● TASK ITEM
Transcribe the records that follow, keeping every word as it stands.

═══ DATA FOR REVIEW
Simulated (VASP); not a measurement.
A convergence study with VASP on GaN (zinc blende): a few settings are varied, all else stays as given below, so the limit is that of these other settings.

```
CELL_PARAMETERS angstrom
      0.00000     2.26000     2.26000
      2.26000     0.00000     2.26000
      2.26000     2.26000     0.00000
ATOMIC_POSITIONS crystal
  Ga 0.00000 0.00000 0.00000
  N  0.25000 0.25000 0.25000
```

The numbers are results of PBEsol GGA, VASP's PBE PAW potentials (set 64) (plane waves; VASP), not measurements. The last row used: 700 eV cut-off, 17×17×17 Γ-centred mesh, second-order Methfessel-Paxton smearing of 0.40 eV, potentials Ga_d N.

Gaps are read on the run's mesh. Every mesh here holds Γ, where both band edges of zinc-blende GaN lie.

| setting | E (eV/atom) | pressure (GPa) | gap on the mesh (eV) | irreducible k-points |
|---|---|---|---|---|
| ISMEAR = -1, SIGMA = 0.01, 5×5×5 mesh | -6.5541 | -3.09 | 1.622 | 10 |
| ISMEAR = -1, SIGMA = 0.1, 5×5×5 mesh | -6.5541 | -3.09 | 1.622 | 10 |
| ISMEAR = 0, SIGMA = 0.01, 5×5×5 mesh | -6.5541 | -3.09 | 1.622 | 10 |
══════

● EXPECTED ANSWER
Simulated (VASP); not a measurement.
A convergence study with VASP on GaN (zinc blende): a few settings are varied, all else stays as given below, so the limit is that of these other settings.

```
CELL_PARAMETERS angstrom
      0.00000     2.26000     2.26000
      2.26000     0.00000     2.26000
      2.26000     2.26000     0.00000
ATOMIC_POSITIONS crystal
  Ga 0.00000 0.00000 0.00000
  N  0.25000 0.25000 0.25000
```

The numbers are results of PBEsol GGA, VASP's PBE PAW potentials (set 64) (plane waves; VASP), not measurements. The last row used: 700 eV cut-off, 17×17×17 Γ-centred mesh, second-order Methfessel-Paxton smearing of 0.40 eV, potentials Ga_d N.

Gaps are read on the run's mesh. Every mesh here holds Γ, where both band edges of zinc-blende GaN lie.

| setting | E (eV/atom) | pressure (GPa) | gap on the mesh (eV) | irreducible k-points |
|---|---|---|---|---|
| ISMEAR = -1, SIGMA = 0.01, 5×5×5 mesh | -6.5541 | -3.09 | 1.622 | 10 |
| ISMEAR = -1, SIGMA = 0.1, 5×5×5 mesh | -6.5541 | -3.09 | 1.622 | 10 |
| ISMEAR = 0, SIGMA = 0.01, 5×5×5 mesh | -6.5541 | -3.09 | 1.622 | 10 |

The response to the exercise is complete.